§ **Dataset**
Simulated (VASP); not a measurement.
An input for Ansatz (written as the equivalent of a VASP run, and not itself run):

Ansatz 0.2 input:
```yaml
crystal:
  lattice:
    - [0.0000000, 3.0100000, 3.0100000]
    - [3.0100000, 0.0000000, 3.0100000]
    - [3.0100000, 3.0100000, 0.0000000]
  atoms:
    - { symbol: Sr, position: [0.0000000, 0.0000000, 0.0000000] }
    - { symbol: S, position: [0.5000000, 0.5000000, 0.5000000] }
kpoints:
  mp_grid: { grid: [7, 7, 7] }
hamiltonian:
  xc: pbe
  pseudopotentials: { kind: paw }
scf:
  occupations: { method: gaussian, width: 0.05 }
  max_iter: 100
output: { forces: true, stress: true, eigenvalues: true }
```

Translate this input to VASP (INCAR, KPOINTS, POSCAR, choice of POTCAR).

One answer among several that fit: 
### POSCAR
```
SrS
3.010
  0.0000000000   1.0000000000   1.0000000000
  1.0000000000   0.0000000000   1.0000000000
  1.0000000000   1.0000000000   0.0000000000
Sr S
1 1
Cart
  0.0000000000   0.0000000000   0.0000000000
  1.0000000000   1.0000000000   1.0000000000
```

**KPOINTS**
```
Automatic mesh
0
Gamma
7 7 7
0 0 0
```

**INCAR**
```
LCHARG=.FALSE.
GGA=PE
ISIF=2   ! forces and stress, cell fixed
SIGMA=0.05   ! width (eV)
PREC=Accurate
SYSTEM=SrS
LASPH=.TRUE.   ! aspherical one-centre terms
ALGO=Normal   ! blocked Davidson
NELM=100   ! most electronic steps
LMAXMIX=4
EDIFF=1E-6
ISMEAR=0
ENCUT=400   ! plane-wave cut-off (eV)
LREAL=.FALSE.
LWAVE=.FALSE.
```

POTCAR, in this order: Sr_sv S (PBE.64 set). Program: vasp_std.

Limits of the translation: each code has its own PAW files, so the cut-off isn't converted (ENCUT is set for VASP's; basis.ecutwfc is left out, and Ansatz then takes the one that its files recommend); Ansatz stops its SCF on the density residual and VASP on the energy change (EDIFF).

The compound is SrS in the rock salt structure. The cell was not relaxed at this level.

§ **Work item**
Transcribe the records above from the line holding "POTCAR, in this" down to the line holding "Limits of the", inclusive, without adding anything.

§ **Task output**
POTCAR, in this order: Sr_sv S (PBE.64 set). Program: vasp_std.

Limits of the translation: each code has its own PAW files, so the cut-off isn't converted (ENCUT is set for VASP's; basis.ecutwfc is left out, and Ansatz then takes the one that its files recommend); Ansatz stops its SCF on the density residual and VASP on the energy change (EDIFF).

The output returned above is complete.